◆ PROVIDED INFORMATION:
##########

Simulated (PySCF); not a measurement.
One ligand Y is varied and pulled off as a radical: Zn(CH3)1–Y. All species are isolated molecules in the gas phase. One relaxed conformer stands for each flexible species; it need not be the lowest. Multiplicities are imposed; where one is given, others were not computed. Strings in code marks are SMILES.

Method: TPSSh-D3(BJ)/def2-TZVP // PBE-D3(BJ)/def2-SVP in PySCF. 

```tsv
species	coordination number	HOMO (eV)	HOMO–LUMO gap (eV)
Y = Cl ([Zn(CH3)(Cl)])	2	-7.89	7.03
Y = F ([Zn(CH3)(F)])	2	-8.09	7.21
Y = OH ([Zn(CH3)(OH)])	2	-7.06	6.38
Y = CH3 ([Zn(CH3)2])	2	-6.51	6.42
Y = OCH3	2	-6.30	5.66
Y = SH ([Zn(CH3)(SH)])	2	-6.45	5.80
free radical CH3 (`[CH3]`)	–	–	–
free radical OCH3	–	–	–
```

##########

◆ ACTION ITEM: Only one span is wanted. It runs from the first line of the listing through the line with "One ligand Y", and each line must match exactly.

◆ PROBLEM SOLUTION:
Simulated (PySCF); not a measurement.
One ligand Y is varied and pulled off as a radical: Zn(CH3)1–Y. All species are isolated molecules in the gas phase. One relaxed conformer stands for each flexible species; it need not be the lowest. Multiplicities are imposed; where one is given, others were not computed. Strings in code marks are SMILES.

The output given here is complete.